*Assignment:* All lines of the material should be given again exactly.

*Excerpted data:*
Segment Open

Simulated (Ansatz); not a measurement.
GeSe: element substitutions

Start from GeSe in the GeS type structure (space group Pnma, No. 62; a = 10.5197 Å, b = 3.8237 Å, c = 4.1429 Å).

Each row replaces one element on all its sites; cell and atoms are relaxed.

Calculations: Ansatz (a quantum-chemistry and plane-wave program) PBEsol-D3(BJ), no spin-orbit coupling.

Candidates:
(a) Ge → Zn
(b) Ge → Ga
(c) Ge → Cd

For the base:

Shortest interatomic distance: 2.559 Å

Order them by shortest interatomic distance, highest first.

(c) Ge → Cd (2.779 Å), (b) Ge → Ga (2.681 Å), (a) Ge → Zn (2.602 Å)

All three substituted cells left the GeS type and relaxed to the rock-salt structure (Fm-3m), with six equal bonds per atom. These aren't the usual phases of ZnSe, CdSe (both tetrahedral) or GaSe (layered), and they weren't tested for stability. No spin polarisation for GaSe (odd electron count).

Segment Closed

*Solution:*
Simulated (Ansatz); not a measurement.
GeSe: element substitutions

Start from GeSe in the GeS type structure (space group Pnma, No. 62; a = 10.5197 Å, b = 3.8237 Å, c = 4.1429 Å).

Each row replaces one element on all its sites; cell and atoms are relaxed.

Calculations: Ansatz (a quantum-chemistry and plane-wave program) PBEsol-D3(BJ), no spin-orbit coupling.

Candidates:
(a) Ge → Zn
(b) Ge → Ga
(c) Ge → Cd

For the base:

Shortest interatomic distance: 2.559 Å

Order them by shortest interatomic distance, highest first.

(c) Ge → Cd (2.779 Å), (b) Ge → Ga (2.681 Å), (a) Ge → Zn (2.602 Å)

All three substituted cells left the GeS type and relaxed to the rock-salt structure (Fm-3m), with six equal bonds per atom. These aren't the usual phases of ZnSe, CdSe (both tetrahedral) or GaSe (layered), and they weren't tested for stability. No spin polarisation for GaSe (odd electron count).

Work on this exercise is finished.